◆ **Work item**: From the entries below, copy exactly the lines from the one that contains "## 1. Starting point" through the one that contains "## 2. Energy and forces at GFN2-xTB", both included, and only those.

_ _ _ _

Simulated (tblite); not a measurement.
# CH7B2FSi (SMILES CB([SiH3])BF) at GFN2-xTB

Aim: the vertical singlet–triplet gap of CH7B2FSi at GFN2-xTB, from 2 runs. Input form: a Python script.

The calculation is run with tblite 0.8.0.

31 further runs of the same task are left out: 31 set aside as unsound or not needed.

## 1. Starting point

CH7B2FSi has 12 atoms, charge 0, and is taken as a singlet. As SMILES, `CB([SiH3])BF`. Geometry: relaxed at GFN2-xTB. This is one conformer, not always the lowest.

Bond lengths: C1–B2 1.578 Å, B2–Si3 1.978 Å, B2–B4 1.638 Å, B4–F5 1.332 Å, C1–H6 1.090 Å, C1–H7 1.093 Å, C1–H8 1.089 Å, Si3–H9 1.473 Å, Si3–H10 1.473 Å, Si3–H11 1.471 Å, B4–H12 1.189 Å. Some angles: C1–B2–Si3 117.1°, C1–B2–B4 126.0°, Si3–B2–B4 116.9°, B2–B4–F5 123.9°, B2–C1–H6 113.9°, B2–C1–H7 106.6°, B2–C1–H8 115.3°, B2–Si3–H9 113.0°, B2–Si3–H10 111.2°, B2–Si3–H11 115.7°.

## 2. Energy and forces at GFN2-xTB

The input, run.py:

_ _ _ _

◆ **Exercise output**:
## 1. Starting point

CH7B2FSi has 12 atoms, charge 0, and is taken as a singlet. As SMILES, `CB([SiH3])BF`. Geometry: relaxed at GFN2-xTB. This is one conformer, not always the lowest.

Bond lengths: C1–B2 1.578 Å, B2–Si3 1.978 Å, B2–B4 1.638 Å, B4–F5 1.332 Å, C1–H6 1.090 Å, C1–H7 1.093 Å, C1–H8 1.089 Å, Si3–H9 1.473 Å, Si3–H10 1.473 Å, Si3–H11 1.471 Å, B4–H12 1.189 Å. Some angles: C1–B2–Si3 117.1°, C1–B2–B4 126.0°, Si3–B2–B4 116.9°, B2–B4–F5 123.9°, B2–C1–H6 113.9°, B2–C1–H7 106.6°, B2–C1–H8 115.3°, B2–Si3–H9 113.0°, B2–Si3–H10 111.2°, B2–Si3–H11 115.7°.

## 2. Energy and forces at GFN2-xTB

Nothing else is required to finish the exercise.